→ **Record excerpts**
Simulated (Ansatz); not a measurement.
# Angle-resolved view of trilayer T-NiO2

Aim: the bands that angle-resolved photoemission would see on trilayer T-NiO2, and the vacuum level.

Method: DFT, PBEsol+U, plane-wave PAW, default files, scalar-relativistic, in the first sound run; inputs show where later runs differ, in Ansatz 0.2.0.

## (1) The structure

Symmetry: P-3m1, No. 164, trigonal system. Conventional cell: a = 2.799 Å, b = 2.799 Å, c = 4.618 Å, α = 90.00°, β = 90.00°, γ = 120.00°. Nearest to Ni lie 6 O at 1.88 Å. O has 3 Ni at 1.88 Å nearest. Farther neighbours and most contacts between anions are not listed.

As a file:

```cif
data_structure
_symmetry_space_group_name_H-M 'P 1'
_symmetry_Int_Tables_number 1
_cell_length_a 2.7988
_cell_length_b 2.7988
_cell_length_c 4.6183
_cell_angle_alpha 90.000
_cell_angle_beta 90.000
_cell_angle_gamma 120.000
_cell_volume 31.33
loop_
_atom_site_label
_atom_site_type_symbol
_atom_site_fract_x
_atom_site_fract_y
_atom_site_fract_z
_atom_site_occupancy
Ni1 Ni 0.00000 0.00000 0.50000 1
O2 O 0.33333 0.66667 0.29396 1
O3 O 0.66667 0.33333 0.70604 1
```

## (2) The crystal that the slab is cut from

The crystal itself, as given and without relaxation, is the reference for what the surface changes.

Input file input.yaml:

→ **Assigned task**
Only the lines above from the one with "# Angle-resolved view of trilayer T-NiO2" through the one with "The crystal itself, as" should be duplicated, character for character.

→ **Exercise solution**
# Angle-resolved view of trilayer T-NiO2

Aim: the bands that angle-resolved photoemission would see on trilayer T-NiO2, and the vacuum level.

Method: DFT, PBEsol+U, plane-wave PAW, default files, scalar-relativistic, in the first sound run; inputs show where later runs differ, in Ansatz 0.2.0.

## (1) The structure

Symmetry: P-3m1, No. 164, trigonal system. Conventional cell: a = 2.799 Å, b = 2.799 Å, c = 4.618 Å, α = 90.00°, β = 90.00°, γ = 120.00°. Nearest to Ni lie 6 O at 1.88 Å. O has 3 Ni at 1.88 Å nearest. Farther neighbours and most contacts between anions are not listed.

As a file:

```cif
data_structure
_symmetry_space_group_name_H-M 'P 1'
_symmetry_Int_Tables_number 1
_cell_length_a 2.7988
_cell_length_b 2.7988
_cell_length_c 4.6183
_cell_angle_alpha 90.000
_cell_angle_beta 90.000
_cell_angle_gamma 120.000
_cell_volume 31.33
loop_
_atom_site_label
_atom_site_type_symbol
_atom_site_fract_x
_atom_site_fract_y
_atom_site_fract_z
_atom_site_occupancy
Ni1 Ni 0.00000 0.00000 0.50000 1
O2 O 0.33333 0.66667 0.29396 1
O3 O 0.66667 0.33333 0.70604 1
```

## (2) The crystal that the slab is cut from

The crystal itself, as given and without relaxation, is the reference for what the surface changes.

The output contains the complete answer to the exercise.